*RAW DATA:*
»»
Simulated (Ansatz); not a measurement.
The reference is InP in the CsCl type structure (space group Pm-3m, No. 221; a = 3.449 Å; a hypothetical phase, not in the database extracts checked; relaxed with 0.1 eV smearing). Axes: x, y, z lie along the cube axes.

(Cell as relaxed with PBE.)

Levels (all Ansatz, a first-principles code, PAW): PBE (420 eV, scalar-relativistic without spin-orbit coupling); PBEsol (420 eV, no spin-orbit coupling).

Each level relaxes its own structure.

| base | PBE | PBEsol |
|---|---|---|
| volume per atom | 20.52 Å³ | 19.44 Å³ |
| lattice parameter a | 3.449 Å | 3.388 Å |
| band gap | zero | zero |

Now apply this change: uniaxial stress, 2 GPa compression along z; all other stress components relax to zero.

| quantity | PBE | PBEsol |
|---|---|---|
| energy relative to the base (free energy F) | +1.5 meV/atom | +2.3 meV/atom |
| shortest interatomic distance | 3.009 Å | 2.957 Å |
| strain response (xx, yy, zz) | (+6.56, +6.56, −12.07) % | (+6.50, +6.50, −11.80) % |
««

*REQUIRED ACTION:*
The full listing must be retyped precisely, with no line left out.

*TASK RESPONSE:*
Simulated (Ansatz); not a measurement.
The reference is InP in the CsCl type structure (space group Pm-3m, No. 221; a = 3.449 Å; a hypothetical phase, not in the database extracts checked; relaxed with 0.1 eV smearing). Axes: x, y, z lie along the cube axes.

(Cell as relaxed with PBE.)

Levels (all Ansatz, a first-principles code, PAW): PBE (420 eV, scalar-relativistic without spin-orbit coupling); PBEsol (420 eV, no spin-orbit coupling).

Each level relaxes its own structure.

| base | PBE | PBEsol |
|---|---|---|
| volume per atom | 20.52 Å³ | 19.44 Å³ |
| lattice parameter a | 3.449 Å | 3.388 Å |
| band gap | zero | zero |

Now apply this change: uniaxial stress, 2 GPa compression along z; all other stress components relax to zero.

| quantity | PBE | PBEsol |
|---|---|---|
| energy relative to the base (free energy F) | +1.5 meV/atom | +2.3 meV/atom |
| shortest interatomic distance | 3.009 Å | 2.957 Å |
| strain response (xx, yy, zz) | (+6.56, +6.56, −12.07) % | (+6.50, +6.50, −11.80) % |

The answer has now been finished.